Data extracts —
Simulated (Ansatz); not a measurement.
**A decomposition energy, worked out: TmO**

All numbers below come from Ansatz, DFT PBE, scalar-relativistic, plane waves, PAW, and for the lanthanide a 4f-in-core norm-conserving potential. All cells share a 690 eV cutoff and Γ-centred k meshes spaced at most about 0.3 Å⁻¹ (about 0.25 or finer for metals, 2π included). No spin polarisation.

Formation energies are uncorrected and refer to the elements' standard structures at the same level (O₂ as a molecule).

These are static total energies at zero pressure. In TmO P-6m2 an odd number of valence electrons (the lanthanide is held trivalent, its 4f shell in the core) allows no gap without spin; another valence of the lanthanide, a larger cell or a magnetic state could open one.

Exercise — Give back the entire listing with every word intact.

Your response —
Simulated (Ansatz); not a measurement.
**A decomposition energy, worked out: TmO**

All numbers below come from Ansatz, DFT PBE, scalar-relativistic, plane waves, PAW, and for the lanthanide a 4f-in-core norm-conserving potential. All cells share a 690 eV cutoff and Γ-centred k meshes spaced at most about 0.3 Å⁻¹ (about 0.25 or finer for metals, 2π included). No spin polarisation.

Formation energies are uncorrected and refer to the elements' standard structures at the same level (O₂ as a molecule).

These are static total energies at zero pressure. In TmO P-6m2 an odd number of valence electrons (the lanthanide is held trivalent, its 4f shell in the core) allows no gap without spin; another valence of the lanthanide, a larger cell or a magnetic state could open one.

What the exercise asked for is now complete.